# WORK REQUEST:
A line containing "First and last" appears in the material below. Return exactly every line from the first through that one, and only those.

# EXTRACTED DATA:
....

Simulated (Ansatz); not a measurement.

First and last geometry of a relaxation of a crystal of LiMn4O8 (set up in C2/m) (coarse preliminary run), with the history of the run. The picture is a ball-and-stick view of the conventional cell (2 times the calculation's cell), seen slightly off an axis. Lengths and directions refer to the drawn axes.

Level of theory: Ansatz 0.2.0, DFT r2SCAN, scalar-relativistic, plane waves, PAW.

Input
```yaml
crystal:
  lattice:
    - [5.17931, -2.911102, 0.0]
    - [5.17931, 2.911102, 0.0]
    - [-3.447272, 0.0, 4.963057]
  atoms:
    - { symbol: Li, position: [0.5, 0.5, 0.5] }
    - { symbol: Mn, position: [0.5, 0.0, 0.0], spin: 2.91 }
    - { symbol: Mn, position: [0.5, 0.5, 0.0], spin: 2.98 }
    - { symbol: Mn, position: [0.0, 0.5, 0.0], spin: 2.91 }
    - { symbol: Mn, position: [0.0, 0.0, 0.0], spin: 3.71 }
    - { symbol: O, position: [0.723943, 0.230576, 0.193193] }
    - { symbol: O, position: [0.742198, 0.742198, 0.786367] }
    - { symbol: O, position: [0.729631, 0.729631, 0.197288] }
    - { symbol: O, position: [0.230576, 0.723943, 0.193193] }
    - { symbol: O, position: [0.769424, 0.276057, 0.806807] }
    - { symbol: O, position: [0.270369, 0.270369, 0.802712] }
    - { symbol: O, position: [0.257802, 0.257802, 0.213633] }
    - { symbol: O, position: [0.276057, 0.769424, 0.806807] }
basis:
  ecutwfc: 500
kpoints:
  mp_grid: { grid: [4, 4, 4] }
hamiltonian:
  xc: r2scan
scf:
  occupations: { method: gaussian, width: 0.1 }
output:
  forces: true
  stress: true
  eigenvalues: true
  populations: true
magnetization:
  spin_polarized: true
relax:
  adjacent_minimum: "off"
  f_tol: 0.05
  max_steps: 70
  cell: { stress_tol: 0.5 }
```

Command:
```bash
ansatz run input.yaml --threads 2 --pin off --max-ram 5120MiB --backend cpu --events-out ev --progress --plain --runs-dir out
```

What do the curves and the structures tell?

....

# ANSWER SECTION:
Simulated (Ansatz); not a measurement.

First and last geometry of a relaxation of a crystal of LiMn4O8 (set up in C2/m) (coarse preliminary run), with the history of the run. The picture is a ball-and-stick view of the conventional cell (2 times the calculation's cell), seen slightly off an axis. Lengths and directions refer to the drawn axes.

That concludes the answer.